:: Requirement ::
Copy the records below verbatim, from the first line through the line containing "Computed with the", inclusive, and output nothing else.

== == ==

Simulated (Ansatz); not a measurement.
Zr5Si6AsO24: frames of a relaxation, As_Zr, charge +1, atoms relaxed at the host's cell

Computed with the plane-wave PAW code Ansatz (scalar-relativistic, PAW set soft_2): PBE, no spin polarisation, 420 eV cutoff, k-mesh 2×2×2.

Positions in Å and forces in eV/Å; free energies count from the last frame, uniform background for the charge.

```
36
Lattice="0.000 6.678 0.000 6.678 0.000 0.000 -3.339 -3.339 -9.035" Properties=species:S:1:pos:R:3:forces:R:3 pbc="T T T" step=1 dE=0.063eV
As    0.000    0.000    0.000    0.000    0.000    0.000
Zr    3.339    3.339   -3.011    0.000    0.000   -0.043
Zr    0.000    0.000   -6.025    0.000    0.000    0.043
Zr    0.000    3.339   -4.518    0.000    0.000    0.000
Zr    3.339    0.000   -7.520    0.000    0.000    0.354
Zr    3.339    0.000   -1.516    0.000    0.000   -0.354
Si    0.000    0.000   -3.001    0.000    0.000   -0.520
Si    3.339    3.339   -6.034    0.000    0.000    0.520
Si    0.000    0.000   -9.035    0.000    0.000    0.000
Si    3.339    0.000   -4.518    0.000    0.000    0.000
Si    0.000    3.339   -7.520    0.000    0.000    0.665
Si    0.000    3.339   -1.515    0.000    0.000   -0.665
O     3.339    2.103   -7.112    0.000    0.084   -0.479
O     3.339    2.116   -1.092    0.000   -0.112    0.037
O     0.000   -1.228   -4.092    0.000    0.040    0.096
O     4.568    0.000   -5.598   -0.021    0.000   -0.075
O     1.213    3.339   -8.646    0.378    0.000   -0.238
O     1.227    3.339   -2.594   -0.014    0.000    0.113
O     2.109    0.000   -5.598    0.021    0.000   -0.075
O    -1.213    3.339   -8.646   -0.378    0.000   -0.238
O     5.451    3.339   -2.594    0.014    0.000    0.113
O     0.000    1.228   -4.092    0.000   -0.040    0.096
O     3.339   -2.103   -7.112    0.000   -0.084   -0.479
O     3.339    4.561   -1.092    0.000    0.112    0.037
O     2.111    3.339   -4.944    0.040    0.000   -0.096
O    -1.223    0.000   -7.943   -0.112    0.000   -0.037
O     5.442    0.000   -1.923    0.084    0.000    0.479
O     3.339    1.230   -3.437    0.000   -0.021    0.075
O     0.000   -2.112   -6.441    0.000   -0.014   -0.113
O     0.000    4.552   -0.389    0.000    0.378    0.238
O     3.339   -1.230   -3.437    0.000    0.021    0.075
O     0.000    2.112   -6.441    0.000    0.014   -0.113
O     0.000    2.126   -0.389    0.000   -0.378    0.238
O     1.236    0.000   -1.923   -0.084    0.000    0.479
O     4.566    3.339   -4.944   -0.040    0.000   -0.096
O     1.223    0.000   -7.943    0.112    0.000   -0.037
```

== == ==

:: Answer area ::
Simulated (Ansatz); not a measurement.
Zr5Si6AsO24: frames of a relaxation, As_Zr, charge +1, atoms relaxed at the host's cell

Computed with the plane-wave PAW code Ansatz (scalar-relativistic, PAW set soft_2): PBE, no spin polarisation, 420 eV cutoff, k-mesh 2×2×2.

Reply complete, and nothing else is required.